## WORK INSTRUCTION
Please retype the listing below exactly, from its opening line through the line where "The pressure is its mean diagonal, 0.29 GPa." appears.

---------- ENTRIES SUPPLIED ----------
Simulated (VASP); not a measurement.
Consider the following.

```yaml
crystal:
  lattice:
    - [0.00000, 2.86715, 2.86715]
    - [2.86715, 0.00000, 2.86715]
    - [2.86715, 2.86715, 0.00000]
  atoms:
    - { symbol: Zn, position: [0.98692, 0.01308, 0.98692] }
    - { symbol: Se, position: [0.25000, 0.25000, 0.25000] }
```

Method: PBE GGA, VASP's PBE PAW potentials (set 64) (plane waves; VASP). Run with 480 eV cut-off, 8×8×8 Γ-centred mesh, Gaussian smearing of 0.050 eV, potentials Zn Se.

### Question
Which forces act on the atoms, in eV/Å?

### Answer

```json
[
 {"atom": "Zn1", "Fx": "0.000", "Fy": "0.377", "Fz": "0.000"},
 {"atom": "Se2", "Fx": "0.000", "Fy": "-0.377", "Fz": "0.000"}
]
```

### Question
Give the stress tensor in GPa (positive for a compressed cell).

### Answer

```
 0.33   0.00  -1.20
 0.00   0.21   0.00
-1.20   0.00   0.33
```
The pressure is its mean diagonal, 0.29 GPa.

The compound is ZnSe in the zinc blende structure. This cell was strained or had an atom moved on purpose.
----------

## YOUR RESPONSE
Simulated (VASP); not a measurement.
Consider the following.

```yaml
crystal:
  lattice:
    - [0.00000, 2.86715, 2.86715]
    - [2.86715, 0.00000, 2.86715]
    - [2.86715, 2.86715, 0.00000]
  atoms:
    - { symbol: Zn, position: [0.98692, 0.01308, 0.98692] }
    - { symbol: Se, position: [0.25000, 0.25000, 0.25000] }
```

Method: PBE GGA, VASP's PBE PAW potentials (set 64) (plane waves; VASP). Run with 480 eV cut-off, 8×8×8 Γ-centred mesh, Gaussian smearing of 0.050 eV, potentials Zn Se.

### Question
Which forces act on the atoms, in eV/Å?

### Answer

```json
[
 {"atom": "Zn1", "Fx": "0.000", "Fy": "0.377", "Fz": "0.000"},
 {"atom": "Se2", "Fx": "0.000", "Fy": "-0.377", "Fz": "0.000"}
]
```

### Question
Give the stress tensor in GPa (positive for a compressed cell).

### Answer

```
 0.33   0.00  -1.20
 0.00   0.21   0.00
-1.20   0.00   0.33
```
The pressure is its mean diagonal, 0.29 GPa.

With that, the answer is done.